================================

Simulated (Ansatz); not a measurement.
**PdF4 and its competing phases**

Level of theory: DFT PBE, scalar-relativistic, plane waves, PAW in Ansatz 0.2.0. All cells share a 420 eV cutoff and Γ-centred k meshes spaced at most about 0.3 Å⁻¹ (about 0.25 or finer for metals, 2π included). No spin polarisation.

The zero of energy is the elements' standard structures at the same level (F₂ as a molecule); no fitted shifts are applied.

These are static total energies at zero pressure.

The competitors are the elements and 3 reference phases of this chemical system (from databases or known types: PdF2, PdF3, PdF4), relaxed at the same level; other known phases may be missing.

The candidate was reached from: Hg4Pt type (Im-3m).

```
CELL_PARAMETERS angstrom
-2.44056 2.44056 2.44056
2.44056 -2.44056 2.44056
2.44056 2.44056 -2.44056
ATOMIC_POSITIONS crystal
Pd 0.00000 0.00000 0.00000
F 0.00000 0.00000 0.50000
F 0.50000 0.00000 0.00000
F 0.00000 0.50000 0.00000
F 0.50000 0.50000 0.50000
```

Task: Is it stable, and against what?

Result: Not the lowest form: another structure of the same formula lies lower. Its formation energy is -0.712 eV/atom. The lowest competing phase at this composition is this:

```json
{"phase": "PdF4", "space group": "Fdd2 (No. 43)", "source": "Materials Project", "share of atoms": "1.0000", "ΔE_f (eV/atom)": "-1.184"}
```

================================

- **Assignment**
With the line holding "Level of theory: DFT" as the first and the line holding "The zero of" as the last, set down that range of the entries above exactly, and nothing else.

- **Answer box**
Level of theory: DFT PBE, scalar-relativistic, plane waves, PAW in Ansatz 0.2.0. All cells share a 420 eV cutoff and Γ-centred k meshes spaced at most about 0.3 Å⁻¹ (about 0.25 or finer for metals, 2π included). No spin polarisation.

The zero of energy is the elements' standard structures at the same level (F₂ as a molecule); no fitted shifts are applied.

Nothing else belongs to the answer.